→ Activity: Extract, unchanged, every line from the top of the material below through the line with "mesh: 6 × 6 × 6", and no more.

===== Input data

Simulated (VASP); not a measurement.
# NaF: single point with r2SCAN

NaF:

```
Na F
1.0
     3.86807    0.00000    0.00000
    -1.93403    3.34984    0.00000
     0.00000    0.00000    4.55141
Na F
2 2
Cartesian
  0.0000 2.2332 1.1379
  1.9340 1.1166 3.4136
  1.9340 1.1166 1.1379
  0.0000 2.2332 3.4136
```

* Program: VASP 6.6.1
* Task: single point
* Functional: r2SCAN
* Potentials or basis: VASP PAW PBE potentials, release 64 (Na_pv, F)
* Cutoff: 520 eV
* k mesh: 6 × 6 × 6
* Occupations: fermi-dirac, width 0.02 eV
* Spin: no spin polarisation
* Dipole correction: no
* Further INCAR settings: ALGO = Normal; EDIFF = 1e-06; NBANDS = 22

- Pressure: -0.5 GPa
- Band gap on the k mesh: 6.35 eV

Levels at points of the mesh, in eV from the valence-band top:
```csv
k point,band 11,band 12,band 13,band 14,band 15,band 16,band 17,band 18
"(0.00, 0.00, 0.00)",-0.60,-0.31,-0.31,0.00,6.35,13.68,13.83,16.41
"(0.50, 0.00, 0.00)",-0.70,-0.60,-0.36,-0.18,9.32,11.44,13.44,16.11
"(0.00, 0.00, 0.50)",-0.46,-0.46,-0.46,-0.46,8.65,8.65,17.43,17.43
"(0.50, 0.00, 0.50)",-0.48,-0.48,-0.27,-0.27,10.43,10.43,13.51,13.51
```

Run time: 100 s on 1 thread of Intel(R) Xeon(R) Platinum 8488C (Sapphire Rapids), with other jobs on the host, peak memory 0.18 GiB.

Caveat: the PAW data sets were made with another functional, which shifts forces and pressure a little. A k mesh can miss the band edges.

==========

→ Answer space:
Simulated (VASP); not a measurement.
# NaF: single point with r2SCAN

NaF:

```
Na F
1.0
     3.86807    0.00000    0.00000
    -1.93403    3.34984    0.00000
     0.00000    0.00000    4.55141
Na F
2 2
Cartesian
  0.0000 2.2332 1.1379
  1.9340 1.1166 3.4136
  1.9340 1.1166 1.1379
  0.0000 2.2332 3.4136
```

* Program: VASP 6.6.1
* Task: single point
* Functional: r2SCAN
* Potentials or basis: VASP PAW PBE potentials, release 64 (Na_pv, F)
* Cutoff: 520 eV
* k mesh: 6 × 6 × 6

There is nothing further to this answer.